== SUPPLIED RECORDS ==

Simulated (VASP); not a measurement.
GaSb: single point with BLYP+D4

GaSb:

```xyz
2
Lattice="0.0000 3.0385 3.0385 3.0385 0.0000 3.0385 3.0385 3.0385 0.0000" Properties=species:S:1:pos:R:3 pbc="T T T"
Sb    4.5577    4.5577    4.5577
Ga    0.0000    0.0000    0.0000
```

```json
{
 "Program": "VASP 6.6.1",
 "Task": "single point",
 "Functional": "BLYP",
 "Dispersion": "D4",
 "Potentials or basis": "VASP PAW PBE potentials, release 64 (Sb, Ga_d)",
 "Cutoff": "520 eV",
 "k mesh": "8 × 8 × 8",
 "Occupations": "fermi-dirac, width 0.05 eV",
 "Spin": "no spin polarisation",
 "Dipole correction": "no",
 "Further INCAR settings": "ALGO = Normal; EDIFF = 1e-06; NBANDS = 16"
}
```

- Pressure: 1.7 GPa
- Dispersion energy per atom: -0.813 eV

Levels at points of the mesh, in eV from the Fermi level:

===

WORK REQUEST:
Repeat everything in the listing above exactly.

REPLY:
Simulated (VASP); not a measurement.
GaSb: single point with BLYP+D4

GaSb:

```xyz
2
Lattice="0.0000 3.0385 3.0385 3.0385 0.0000 3.0385 3.0385 3.0385 0.0000" Properties=species:S:1:pos:R:3 pbc="T T T"
Sb    4.5577    4.5577    4.5577
Ga    0.0000    0.0000    0.0000
```

```json
{
 "Program": "VASP 6.6.1",
 "Task": "single point",
 "Functional": "BLYP",
 "Dispersion": "D4",
 "Potentials or basis": "VASP PAW PBE potentials, release 64 (Sb, Ga_d)",
 "Cutoff": "520 eV",
 "k mesh": "8 × 8 × 8",
 "Occupations": "fermi-dirac, width 0.05 eV",
 "Spin": "no spin polarisation",
 "Dipole correction": "no",
 "Further INCAR settings": "ALGO = Normal; EDIFF = 1e-06; NBANDS = 16"
}
```

- Pressure: 1.7 GPa
- Dispersion energy per atom: -0.813 eV

Levels at points of the mesh, in eV from the Fermi level:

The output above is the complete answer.